-- Data to examine follows --

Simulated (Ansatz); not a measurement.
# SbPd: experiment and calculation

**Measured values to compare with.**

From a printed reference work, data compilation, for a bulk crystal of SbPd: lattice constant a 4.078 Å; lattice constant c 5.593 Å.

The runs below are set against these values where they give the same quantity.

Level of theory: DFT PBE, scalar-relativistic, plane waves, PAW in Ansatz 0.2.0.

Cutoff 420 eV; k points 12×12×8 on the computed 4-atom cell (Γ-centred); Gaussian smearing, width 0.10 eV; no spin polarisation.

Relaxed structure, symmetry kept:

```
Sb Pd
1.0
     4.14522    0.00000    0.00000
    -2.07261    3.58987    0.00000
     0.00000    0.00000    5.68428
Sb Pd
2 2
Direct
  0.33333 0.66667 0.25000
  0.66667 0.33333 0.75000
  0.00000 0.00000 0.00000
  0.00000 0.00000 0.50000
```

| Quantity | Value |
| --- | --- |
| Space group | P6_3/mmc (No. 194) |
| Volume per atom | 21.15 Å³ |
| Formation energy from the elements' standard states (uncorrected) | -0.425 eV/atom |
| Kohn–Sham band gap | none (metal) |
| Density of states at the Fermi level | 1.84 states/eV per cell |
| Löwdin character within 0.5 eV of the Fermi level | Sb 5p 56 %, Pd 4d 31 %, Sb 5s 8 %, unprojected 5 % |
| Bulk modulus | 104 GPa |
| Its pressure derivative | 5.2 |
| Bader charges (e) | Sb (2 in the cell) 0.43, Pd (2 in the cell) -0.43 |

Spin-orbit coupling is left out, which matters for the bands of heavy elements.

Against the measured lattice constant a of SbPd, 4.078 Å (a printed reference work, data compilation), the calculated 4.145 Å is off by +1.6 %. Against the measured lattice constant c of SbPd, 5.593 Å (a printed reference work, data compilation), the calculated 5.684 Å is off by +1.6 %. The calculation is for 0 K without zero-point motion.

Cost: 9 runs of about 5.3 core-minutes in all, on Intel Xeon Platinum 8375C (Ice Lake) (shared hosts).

-- Data to examine concluded --

Taking the entries above, restate exactly those lines that fall between the line with "cell) -0.43 |" and the line with "Against the measured lattice constant a", keeping both of those lines too.

| Bader charges (e) | Sb (2 in the cell) 0.43, Pd (2 in the cell) -0.43 |

Spin-orbit coupling is left out, which matters for the bands of heavy elements.

Against the measured lattice constant a of SbPd, 4.078 Å (a printed reference work, data compilation), the calculated 4.145 Å is off by +1.6 %. Against the measured lattice constant c of SbPd, 5.593 Å (a printed reference work, data compilation), the calculated 5.684 Å is off by +1.6 %. The calculation is for 0 K without zero-point motion.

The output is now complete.